++++++++++++++++++++
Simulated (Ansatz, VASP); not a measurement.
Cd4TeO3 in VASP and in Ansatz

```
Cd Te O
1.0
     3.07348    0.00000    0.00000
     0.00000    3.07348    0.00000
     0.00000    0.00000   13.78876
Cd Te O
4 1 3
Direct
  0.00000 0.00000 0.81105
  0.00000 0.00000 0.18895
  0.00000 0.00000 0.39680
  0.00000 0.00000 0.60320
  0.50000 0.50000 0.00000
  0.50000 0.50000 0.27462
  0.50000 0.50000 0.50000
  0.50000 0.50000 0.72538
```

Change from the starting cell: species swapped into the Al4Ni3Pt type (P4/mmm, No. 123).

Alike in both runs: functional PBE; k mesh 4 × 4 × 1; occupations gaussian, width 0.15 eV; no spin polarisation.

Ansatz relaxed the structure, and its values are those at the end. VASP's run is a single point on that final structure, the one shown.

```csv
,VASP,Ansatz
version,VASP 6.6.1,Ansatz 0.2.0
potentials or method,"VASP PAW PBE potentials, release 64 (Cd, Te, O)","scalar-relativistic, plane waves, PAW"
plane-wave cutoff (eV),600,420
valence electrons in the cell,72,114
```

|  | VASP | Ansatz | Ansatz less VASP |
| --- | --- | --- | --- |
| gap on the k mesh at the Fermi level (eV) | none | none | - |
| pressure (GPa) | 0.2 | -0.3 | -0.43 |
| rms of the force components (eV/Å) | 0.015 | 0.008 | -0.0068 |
++++++++++++++++++++

**Work item**
All of the material above should be printed out in full, word for word.

**Result**
Simulated (Ansatz, VASP); not a measurement.
Cd4TeO3 in VASP and in Ansatz

```
Cd Te O
1.0
     3.07348    0.00000    0.00000
     0.00000    3.07348    0.00000
     0.00000    0.00000   13.78876
Cd Te O
4 1 3
Direct
  0.00000 0.00000 0.81105
  0.00000 0.00000 0.18895
  0.00000 0.00000 0.39680
  0.00000 0.00000 0.60320
  0.50000 0.50000 0.00000
  0.50000 0.50000 0.27462
  0.50000 0.50000 0.50000
  0.50000 0.50000 0.72538
```

Change from the starting cell: species swapped into the Al4Ni3Pt type (P4/mmm, No. 123).

Alike in both runs: functional PBE; k mesh 4 × 4 × 1; occupations gaussian, width 0.15 eV; no spin polarisation.

Ansatz relaxed the structure, and its values are those at the end. VASP's run is a single point on that final structure, the one shown.

```csv
,VASP,Ansatz
version,VASP 6.6.1,Ansatz 0.2.0
potentials or method,"VASP PAW PBE potentials, release 64 (Cd, Te, O)","scalar-relativistic, plane waves, PAW"
plane-wave cutoff (eV),600,420
valence electrons in the cell,72,114
```

|  | VASP | Ansatz | Ansatz less VASP |
| --- | --- | --- | --- |
| gap on the k mesh at the Fermi level (eV) | none | none | - |
| pressure (GPa) | 0.2 | -0.3 | -0.43 |
| rms of the force components (eV/Å) | 0.015 | 0.008 | -0.0068 |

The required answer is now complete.